• [Data supplied]:
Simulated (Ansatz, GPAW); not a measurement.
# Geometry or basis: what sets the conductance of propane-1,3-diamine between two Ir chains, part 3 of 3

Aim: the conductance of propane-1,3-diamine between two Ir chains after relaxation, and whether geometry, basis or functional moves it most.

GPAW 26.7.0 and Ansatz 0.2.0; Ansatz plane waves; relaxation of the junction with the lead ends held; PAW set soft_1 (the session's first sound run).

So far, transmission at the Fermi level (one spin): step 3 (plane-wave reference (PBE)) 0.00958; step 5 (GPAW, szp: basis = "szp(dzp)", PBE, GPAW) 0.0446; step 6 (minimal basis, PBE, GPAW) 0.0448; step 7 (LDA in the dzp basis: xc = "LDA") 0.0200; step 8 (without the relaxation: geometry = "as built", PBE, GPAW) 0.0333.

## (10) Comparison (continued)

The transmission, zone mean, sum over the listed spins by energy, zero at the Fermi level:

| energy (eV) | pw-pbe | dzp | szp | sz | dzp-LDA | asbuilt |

• [Requirement]:
Write out the listing exactly, keeping every character.

• [Written response]:
Simulated (Ansatz, GPAW); not a measurement.
# Geometry or basis: what sets the conductance of propane-1,3-diamine between two Ir chains, part 3 of 3

Aim: the conductance of propane-1,3-diamine between two Ir chains after relaxation, and whether geometry, basis or functional moves it most.

GPAW 26.7.0 and Ansatz 0.2.0; Ansatz plane waves; relaxation of the junction with the lead ends held; PAW set soft_1 (the session's first sound run).

So far, transmission at the Fermi level (one spin): step 3 (plane-wave reference (PBE)) 0.00958; step 5 (GPAW, szp: basis = "szp(dzp)", PBE, GPAW) 0.0446; step 6 (minimal basis, PBE, GPAW) 0.0448; step 7 (LDA in the dzp basis: xc = "LDA") 0.0200; step 8 (without the relaxation: geometry = "as built", PBE, GPAW) 0.0333.

## (10) Comparison (continued)

The transmission, zone mean, sum over the listed spins by energy, zero at the Fermi level:

| energy (eV) | pw-pbe | dzp | szp | sz | dzp-LDA | asbuilt |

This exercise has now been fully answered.